(Provided material Opens)

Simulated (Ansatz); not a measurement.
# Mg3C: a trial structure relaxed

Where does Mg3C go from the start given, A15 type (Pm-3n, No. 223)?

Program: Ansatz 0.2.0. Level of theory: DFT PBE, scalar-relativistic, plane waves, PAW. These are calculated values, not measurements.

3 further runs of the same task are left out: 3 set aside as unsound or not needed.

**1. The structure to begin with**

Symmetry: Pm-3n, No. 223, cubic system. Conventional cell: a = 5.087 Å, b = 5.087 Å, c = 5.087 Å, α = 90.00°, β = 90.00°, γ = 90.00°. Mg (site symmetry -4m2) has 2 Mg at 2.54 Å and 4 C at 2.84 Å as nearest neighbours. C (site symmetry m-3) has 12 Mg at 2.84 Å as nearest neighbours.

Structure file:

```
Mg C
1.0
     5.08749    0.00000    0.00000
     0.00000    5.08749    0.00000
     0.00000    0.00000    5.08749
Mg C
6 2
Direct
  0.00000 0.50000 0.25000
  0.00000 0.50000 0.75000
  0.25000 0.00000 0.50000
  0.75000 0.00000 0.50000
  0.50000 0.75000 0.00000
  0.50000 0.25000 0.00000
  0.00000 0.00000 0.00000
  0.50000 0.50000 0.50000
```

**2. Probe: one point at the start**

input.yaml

(Provided material Closes)

Task item: Transcribe all of the data, keeping every line identical.

Problem solution:
Simulated (Ansatz); not a measurement.
# Mg3C: a trial structure relaxed

Where does Mg3C go from the start given, A15 type (Pm-3n, No. 223)?

Program: Ansatz 0.2.0. Level of theory: DFT PBE, scalar-relativistic, plane waves, PAW. These are calculated values, not measurements.

3 further runs of the same task are left out: 3 set aside as unsound or not needed.

**1. The structure to begin with**

Symmetry: Pm-3n, No. 223, cubic system. Conventional cell: a = 5.087 Å, b = 5.087 Å, c = 5.087 Å, α = 90.00°, β = 90.00°, γ = 90.00°. Mg (site symmetry -4m2) has 2 Mg at 2.54 Å and 4 C at 2.84 Å as nearest neighbours. C (site symmetry m-3) has 12 Mg at 2.84 Å as nearest neighbours.

Structure file:

```
Mg C
1.0
     5.08749    0.00000    0.00000
     0.00000    5.08749    0.00000
     0.00000    0.00000    5.08749
Mg C
6 2
Direct
  0.00000 0.50000 0.25000
  0.00000 0.50000 0.75000
  0.25000 0.00000 0.50000
  0.75000 0.00000 0.50000
  0.50000 0.75000 0.00000
  0.50000 0.25000 0.00000
  0.00000 0.00000 0.00000
  0.50000 0.50000 0.50000
```

**2. Probe: one point at the start**

input.yaml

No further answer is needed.